Dataset content:

_ _ _

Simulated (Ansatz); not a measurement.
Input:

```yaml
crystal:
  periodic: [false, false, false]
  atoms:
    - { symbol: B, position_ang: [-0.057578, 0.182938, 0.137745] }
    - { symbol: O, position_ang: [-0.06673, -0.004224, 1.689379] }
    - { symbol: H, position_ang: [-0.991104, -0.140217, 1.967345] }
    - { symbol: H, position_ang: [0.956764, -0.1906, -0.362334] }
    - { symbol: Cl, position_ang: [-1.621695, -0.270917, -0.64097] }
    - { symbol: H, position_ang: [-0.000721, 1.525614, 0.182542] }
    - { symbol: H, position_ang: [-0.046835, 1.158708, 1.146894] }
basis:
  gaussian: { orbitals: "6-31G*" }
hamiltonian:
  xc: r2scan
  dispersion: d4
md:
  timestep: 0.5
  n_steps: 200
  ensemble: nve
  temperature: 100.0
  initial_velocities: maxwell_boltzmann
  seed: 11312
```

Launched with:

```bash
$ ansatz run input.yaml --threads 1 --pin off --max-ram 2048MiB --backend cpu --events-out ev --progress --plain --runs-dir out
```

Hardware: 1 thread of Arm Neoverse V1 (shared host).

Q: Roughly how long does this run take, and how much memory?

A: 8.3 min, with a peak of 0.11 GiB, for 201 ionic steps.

_ _ _

Work request: The expected answer is an exact copy of the lines above, beginning at the line with "Hardware: 1 thread" and ending at the line with "Q: Roughly how", with both ends in.

Worked solution:
Hardware: 1 thread of Arm Neoverse V1 (shared host).

Q: Roughly how long does this run take, and how much memory?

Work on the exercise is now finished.